== Segment start ==

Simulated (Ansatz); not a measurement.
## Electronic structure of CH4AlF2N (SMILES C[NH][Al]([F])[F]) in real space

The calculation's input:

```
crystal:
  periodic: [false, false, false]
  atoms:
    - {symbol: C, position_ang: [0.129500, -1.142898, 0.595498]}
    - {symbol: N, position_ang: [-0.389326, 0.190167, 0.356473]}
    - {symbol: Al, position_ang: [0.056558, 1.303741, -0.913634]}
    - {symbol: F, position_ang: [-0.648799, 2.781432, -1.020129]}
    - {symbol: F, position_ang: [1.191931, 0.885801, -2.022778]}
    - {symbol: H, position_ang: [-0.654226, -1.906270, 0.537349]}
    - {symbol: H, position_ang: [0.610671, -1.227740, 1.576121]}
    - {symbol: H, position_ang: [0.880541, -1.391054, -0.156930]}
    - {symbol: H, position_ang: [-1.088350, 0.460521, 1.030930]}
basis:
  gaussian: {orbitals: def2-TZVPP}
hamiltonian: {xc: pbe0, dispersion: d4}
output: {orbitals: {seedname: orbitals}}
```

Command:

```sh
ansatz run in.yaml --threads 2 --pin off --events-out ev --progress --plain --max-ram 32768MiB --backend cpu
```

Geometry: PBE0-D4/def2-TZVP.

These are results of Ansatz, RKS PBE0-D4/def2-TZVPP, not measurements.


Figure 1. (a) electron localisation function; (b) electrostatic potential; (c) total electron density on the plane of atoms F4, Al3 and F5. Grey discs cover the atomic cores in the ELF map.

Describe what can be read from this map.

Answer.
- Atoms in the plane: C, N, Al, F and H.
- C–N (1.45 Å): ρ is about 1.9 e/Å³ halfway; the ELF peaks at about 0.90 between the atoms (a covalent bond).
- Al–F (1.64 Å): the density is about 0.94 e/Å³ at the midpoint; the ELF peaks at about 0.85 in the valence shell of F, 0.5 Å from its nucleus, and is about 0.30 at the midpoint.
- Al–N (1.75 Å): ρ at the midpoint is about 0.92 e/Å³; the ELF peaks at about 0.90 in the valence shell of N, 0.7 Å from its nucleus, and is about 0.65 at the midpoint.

== Segment end ==

Action item
Up to and including the line with "- C–N (1.45", write out the records above exactly, starting from their first line.

Response box
Simulated (Ansatz); not a measurement.
## Electronic structure of CH4AlF2N (SMILES C[NH][Al]([F])[F]) in real space

The calculation's input:

```
crystal:
  periodic: [false, false, false]
  atoms:
    - {symbol: C, position_ang: [0.129500, -1.142898, 0.595498]}
    - {symbol: N, position_ang: [-0.389326, 0.190167, 0.356473]}
    - {symbol: Al, position_ang: [0.056558, 1.303741, -0.913634]}
    - {symbol: F, position_ang: [-0.648799, 2.781432, -1.020129]}
    - {symbol: F, position_ang: [1.191931, 0.885801, -2.022778]}
    - {symbol: H, position_ang: [-0.654226, -1.906270, 0.537349]}
    - {symbol: H, position_ang: [0.610671, -1.227740, 1.576121]}
    - {symbol: H, position_ang: [0.880541, -1.391054, -0.156930]}
    - {symbol: H, position_ang: [-1.088350, 0.460521, 1.030930]}
basis:
  gaussian: {orbitals: def2-TZVPP}
hamiltonian: {xc: pbe0, dispersion: d4}
output: {orbitals: {seedname: orbitals}}
```

Command:

```sh
ansatz run in.yaml --threads 2 --pin off --events-out ev --progress --plain --max-ram 32768MiB --backend cpu
```

Geometry: PBE0-D4/def2-TZVP.

These are results of Ansatz, RKS PBE0-D4/def2-TZVPP, not measurements.


Figure 1. (a) electron localisation function; (b) electrostatic potential; (c) total electron density on the plane of atoms F4, Al3 and F5. Grey discs cover the atomic cores in the ELF map.

Describe what can be read from this map.

Answer.
- Atoms in the plane: C, N, Al, F and H.
- C–N (1.45 Å): ρ is about 1.9 e/Å³ halfway; the ELF peaks at about 0.90 between the atoms (a covalent bond).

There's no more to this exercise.